*EXERCISE:* Print the records below from the first line through the line containing "0.52, -0.27) GPa.", both included, word for word.

==========
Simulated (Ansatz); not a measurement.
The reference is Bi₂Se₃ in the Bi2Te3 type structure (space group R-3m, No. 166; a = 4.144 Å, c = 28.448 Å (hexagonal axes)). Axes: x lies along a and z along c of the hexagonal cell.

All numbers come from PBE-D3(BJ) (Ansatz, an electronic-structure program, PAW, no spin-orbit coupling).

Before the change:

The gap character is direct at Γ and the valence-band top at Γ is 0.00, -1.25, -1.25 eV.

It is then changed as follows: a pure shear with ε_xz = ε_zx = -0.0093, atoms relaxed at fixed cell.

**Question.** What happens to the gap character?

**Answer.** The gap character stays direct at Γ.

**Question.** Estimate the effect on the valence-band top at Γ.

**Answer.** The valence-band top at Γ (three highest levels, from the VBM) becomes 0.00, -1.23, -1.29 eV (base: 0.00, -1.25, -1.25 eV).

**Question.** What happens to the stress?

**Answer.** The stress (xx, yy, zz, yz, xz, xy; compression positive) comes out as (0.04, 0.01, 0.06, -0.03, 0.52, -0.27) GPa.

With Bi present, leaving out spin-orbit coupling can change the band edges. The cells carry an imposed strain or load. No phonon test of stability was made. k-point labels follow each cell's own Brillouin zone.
==========

*RESPONSE BOX:*
Simulated (Ansatz); not a measurement.
The reference is Bi₂Se₃ in the Bi2Te3 type structure (space group R-3m, No. 166; a = 4.144 Å, c = 28.448 Å (hexagonal axes)). Axes: x lies along a and z along c of the hexagonal cell.

All numbers come from PBE-D3(BJ) (Ansatz, an electronic-structure program, PAW, no spin-orbit coupling).

Before the change:

The gap character is direct at Γ and the valence-band top at Γ is 0.00, -1.25, -1.25 eV.

It is then changed as follows: a pure shear with ε_xz = ε_zx = -0.0093, atoms relaxed at fixed cell.

**Question.** What happens to the gap character?

**Answer.** The gap character stays direct at Γ.

**Question.** Estimate the effect on the valence-band top at Γ.

**Answer.** The valence-band top at Γ (three highest levels, from the VBM) becomes 0.00, -1.23, -1.29 eV (base: 0.00, -1.25, -1.25 eV).

**Question.** What happens to the stress?

**Answer.** The stress (xx, yy, zz, yz, xz, xy; compression positive) comes out as (0.04, 0.01, 0.06, -0.03, 0.52, -0.27) GPa.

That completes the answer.